Work instruction
Would you print the full listing word for word?

::::

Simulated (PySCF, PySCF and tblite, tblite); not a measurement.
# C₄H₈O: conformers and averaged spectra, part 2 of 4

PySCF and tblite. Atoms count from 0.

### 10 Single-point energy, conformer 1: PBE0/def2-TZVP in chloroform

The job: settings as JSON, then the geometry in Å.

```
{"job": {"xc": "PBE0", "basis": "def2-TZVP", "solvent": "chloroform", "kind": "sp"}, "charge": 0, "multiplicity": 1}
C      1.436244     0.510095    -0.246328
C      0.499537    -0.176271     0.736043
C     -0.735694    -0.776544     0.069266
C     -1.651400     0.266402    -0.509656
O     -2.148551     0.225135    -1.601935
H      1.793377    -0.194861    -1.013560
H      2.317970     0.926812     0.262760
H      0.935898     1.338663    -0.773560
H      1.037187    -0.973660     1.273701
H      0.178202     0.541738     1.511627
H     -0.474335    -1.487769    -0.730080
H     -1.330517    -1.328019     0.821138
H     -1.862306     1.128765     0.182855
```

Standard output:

::::

Answer box
Simulated (PySCF, PySCF and tblite, tblite); not a measurement.
# C₄H₈O: conformers and averaged spectra, part 2 of 4

PySCF and tblite. Atoms count from 0.

### 10 Single-point energy, conformer 1: PBE0/def2-TZVP in chloroform

The job: settings as JSON, then the geometry in Å.

```
{"job": {"xc": "PBE0", "basis": "def2-TZVP", "solvent": "chloroform", "kind": "sp"}, "charge": 0, "multiplicity": 1}
C      1.436244     0.510095    -0.246328
C      0.499537    -0.176271     0.736043
C     -0.735694    -0.776544     0.069266
C     -1.651400     0.266402    -0.509656
O     -2.148551     0.225135    -1.601935
H      1.793377    -0.194861    -1.013560
H      2.317970     0.926812     0.262760
H      0.935898     1.338663    -0.773560
H      1.037187    -0.973660     1.273701
H      0.178202     0.541738     1.511627
H     -0.474335    -1.487769    -0.730080
H     -1.330517    -1.328019     0.821138
H     -1.862306     1.128765     0.182855
```

Standard output:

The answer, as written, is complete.